* _PROVIDED INFORMATION_
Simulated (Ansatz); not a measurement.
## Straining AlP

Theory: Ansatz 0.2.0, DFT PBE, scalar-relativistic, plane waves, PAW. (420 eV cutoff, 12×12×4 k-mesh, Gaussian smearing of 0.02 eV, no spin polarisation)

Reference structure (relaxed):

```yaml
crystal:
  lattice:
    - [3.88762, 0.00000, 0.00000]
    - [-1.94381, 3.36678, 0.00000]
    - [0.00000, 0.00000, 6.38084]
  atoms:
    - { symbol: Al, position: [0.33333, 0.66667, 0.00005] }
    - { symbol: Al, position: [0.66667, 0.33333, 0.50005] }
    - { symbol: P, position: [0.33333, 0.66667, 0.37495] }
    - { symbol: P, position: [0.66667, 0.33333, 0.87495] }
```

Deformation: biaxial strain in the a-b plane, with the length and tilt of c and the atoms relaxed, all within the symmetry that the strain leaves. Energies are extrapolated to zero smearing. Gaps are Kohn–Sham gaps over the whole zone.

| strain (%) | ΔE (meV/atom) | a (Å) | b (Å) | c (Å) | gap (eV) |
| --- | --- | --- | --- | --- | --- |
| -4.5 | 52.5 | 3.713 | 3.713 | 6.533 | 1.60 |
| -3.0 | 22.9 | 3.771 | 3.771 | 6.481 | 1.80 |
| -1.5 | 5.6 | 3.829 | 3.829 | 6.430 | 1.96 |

* _ACTION ITEM_
From the line that has "Theory: Ansatz 0.2.0, DFT" through the line that has "6.481 | 1.80 |", copy every line exactly as it appears above, and leave out all others.

* _SOLUTION_
Theory: Ansatz 0.2.0, DFT PBE, scalar-relativistic, plane waves, PAW. (420 eV cutoff, 12×12×4 k-mesh, Gaussian smearing of 0.02 eV, no spin polarisation)

Reference structure (relaxed):

```yaml
crystal:
  lattice:
    - [3.88762, 0.00000, 0.00000]
    - [-1.94381, 3.36678, 0.00000]
    - [0.00000, 0.00000, 6.38084]
  atoms:
    - { symbol: Al, position: [0.33333, 0.66667, 0.00005] }
    - { symbol: Al, position: [0.66667, 0.33333, 0.50005] }
    - { symbol: P, position: [0.33333, 0.66667, 0.37495] }
    - { symbol: P, position: [0.66667, 0.33333, 0.87495] }
```

Deformation: biaxial strain in the a-b plane, with the length and tilt of c and the atoms relaxed, all within the symmetry that the strain leaves. Energies are extrapolated to zero smearing. Gaps are Kohn–Sham gaps over the whole zone.

| strain (%) | ΔE (meV/atom) | a (Å) | b (Å) | c (Å) | gap (eV) |
| --- | --- | --- | --- | --- | --- |
| -4.5 | 52.5 | 3.713 | 3.713 | 6.533 | 1.60 |
| -3.0 | 22.9 | 3.771 | 3.771 | 6.481 | 1.80 |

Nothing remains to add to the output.